*** Block opens ***
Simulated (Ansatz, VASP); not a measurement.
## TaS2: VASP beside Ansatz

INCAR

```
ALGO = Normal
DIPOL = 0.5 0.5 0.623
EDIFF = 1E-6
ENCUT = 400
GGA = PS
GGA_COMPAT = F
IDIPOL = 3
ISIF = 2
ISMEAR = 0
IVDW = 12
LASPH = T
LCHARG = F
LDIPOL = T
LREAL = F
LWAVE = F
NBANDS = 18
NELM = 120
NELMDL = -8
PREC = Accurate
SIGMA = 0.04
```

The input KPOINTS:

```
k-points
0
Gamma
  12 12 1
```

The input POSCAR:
*** Block closes ***

WORK ITEM - Each entry must be set down exactly as it appears.

WRITTEN SOLUTION -
Simulated (Ansatz, VASP); not a measurement.
## TaS2: VASP beside Ansatz

INCAR

```
ALGO = Normal
DIPOL = 0.5 0.5 0.623
EDIFF = 1E-6
ENCUT = 400
GGA = PS
GGA_COMPAT = F
IDIPOL = 3
ISIF = 2
ISMEAR = 0
IVDW = 12
LASPH = T
LCHARG = F
LDIPOL = T
LREAL = F
LWAVE = F
NBANDS = 18
NELM = 120
NELMDL = -8
PREC = Accurate
SIGMA = 0.04
```

The input KPOINTS:

```
k-points
0
Gamma
  12 12 1
```

The input POSCAR:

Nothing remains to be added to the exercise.